◆ ACTIVITY ◆
Please output exactly the lines of the material from the first through the line containing "- charge = -1; multiplicity = 3, <S^2>: 2.006", and nothing more.

◆ MATERIAL SHOWN ◆
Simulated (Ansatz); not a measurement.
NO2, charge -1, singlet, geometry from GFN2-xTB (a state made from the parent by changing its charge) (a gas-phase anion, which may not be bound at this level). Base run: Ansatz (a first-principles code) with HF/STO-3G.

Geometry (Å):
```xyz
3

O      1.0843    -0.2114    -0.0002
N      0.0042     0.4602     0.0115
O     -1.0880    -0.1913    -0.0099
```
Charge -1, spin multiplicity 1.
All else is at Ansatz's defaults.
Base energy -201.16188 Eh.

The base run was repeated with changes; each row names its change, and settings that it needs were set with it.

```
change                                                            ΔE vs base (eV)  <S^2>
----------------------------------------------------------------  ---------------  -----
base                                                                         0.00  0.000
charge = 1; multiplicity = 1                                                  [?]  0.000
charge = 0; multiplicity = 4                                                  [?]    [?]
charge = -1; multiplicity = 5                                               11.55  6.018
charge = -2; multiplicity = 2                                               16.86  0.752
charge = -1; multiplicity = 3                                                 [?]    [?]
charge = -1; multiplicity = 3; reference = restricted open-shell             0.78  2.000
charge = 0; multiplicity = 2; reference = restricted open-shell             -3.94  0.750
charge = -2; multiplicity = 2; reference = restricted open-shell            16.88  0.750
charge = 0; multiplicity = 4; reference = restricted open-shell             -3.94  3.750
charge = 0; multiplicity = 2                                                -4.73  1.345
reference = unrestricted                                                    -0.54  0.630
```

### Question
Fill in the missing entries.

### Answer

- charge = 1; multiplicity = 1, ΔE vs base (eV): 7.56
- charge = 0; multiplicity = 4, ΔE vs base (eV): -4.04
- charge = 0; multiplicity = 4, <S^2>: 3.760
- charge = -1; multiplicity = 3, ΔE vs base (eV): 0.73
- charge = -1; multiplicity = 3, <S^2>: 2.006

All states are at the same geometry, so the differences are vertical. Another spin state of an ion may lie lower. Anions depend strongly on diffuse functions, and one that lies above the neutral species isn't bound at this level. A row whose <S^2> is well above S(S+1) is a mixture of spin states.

◆ TASK ANSWER ◆
Simulated (Ansatz); not a measurement.
NO2, charge -1, singlet, geometry from GFN2-xTB (a state made from the parent by changing its charge) (a gas-phase anion, which may not be bound at this level). Base run: Ansatz (a first-principles code) with HF/STO-3G.

Geometry (Å):
```xyz
3

O      1.0843    -0.2114    -0.0002
N      0.0042     0.4602     0.0115
O     -1.0880    -0.1913    -0.0099
```
Charge -1, spin multiplicity 1.
All else is at Ansatz's defaults.
Base energy -201.16188 Eh.

The base run was repeated with changes; each row names its change, and settings that it needs were set with it.

```
change                                                            ΔE vs base (eV)  <S^2>
----------------------------------------------------------------  ---------------  -----
base                                                                         0.00  0.000
charge = 1; multiplicity = 1                                                  [?]  0.000
charge = 0; multiplicity = 4                                                  [?]    [?]
charge = -1; multiplicity = 5                                               11.55  6.018
charge = -2; multiplicity = 2                                               16.86  0.752
charge = -1; multiplicity = 3                                                 [?]    [?]
charge = -1; multiplicity = 3; reference = restricted open-shell             0.78  2.000
charge = 0; multiplicity = 2; reference = restricted open-shell             -3.94  0.750
charge = -2; multiplicity = 2; reference = restricted open-shell            16.88  0.750
charge = 0; multiplicity = 4; reference = restricted open-shell             -3.94  3.750
charge = 0; multiplicity = 2                                                -4.73  1.345
reference = unrestricted                                                    -0.54  0.630
```

### Question
Fill in the missing entries.

### Answer

- charge = 1; multiplicity = 1, ΔE vs base (eV): 7.56
- charge = 0; multiplicity = 4, ΔE vs base (eV): -4.04
- charge = 0; multiplicity = 4, <S^2>: 3.760
- charge = -1; multiplicity = 3, ΔE vs base (eV): 0.73
- charge = -1; multiplicity = 3, <S^2>: 2.006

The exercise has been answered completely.